Work item> Write out the listing below exactly, beginning at its first line and ending with the line that contains "69 electrons) |".

Given records>
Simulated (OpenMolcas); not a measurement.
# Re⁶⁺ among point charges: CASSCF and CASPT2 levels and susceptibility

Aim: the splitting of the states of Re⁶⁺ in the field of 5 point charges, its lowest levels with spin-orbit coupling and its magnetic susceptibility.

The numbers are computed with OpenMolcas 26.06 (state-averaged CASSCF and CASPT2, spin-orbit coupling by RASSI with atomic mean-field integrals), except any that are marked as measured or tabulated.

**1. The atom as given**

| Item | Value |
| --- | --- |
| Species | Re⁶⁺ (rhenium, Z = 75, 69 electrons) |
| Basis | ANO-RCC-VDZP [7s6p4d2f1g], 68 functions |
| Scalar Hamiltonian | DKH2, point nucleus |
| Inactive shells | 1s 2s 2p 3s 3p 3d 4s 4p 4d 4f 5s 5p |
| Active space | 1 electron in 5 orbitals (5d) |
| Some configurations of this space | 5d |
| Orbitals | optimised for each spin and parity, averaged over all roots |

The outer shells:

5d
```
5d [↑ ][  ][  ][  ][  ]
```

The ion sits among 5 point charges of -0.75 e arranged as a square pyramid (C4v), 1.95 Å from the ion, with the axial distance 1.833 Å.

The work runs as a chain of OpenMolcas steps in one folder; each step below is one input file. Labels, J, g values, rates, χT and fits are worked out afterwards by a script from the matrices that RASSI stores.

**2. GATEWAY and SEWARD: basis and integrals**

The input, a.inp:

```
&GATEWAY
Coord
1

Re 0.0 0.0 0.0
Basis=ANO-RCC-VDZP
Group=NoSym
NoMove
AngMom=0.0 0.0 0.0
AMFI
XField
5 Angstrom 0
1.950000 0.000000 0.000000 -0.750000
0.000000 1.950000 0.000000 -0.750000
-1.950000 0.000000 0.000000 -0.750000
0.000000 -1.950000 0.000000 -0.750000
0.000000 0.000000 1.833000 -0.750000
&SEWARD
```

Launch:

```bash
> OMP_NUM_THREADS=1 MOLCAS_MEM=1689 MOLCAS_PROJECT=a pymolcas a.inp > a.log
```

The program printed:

Written response>
Simulated (OpenMolcas); not a measurement.
# Re⁶⁺ among point charges: CASSCF and CASPT2 levels and susceptibility

Aim: the splitting of the states of Re⁶⁺ in the field of 5 point charges, its lowest levels with spin-orbit coupling and its magnetic susceptibility.

The numbers are computed with OpenMolcas 26.06 (state-averaged CASSCF and CASPT2, spin-orbit coupling by RASSI with atomic mean-field integrals), except any that are marked as measured or tabulated.

**1. The atom as given**

| Item | Value |
| --- | --- |
| Species | Re⁶⁺ (rhenium, Z = 75, 69 electrons) |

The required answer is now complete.